** Given records **
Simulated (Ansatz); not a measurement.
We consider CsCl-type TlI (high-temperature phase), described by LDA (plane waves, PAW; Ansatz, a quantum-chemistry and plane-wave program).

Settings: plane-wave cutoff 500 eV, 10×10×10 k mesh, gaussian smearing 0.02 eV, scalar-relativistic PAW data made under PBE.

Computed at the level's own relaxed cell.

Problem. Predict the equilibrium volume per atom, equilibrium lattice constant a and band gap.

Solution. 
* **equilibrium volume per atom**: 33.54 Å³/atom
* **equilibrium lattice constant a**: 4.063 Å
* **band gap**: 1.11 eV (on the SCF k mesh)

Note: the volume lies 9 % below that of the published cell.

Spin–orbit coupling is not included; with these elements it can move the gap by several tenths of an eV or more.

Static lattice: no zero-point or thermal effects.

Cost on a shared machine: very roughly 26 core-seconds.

** Requirement **
The entries shown above should be duplicated exactly.

** Answer box **
Simulated (Ansatz); not a measurement.
We consider CsCl-type TlI (high-temperature phase), described by LDA (plane waves, PAW; Ansatz, a quantum-chemistry and plane-wave program).

Settings: plane-wave cutoff 500 eV, 10×10×10 k mesh, gaussian smearing 0.02 eV, scalar-relativistic PAW data made under PBE.

Computed at the level's own relaxed cell.

Problem. Predict the equilibrium volume per atom, equilibrium lattice constant a and band gap.

Solution. 
* **equilibrium volume per atom**: 33.54 Å³/atom
* **equilibrium lattice constant a**: 4.063 Å
* **band gap**: 1.11 eV (on the SCF k mesh)

Note: the volume lies 9 % below that of the published cell.

Spin–orbit coupling is not included; with these elements it can move the gap by several tenths of an eV or more.

Static lattice: no zero-point or thermal effects.

Cost on a shared machine: very roughly 26 core-seconds.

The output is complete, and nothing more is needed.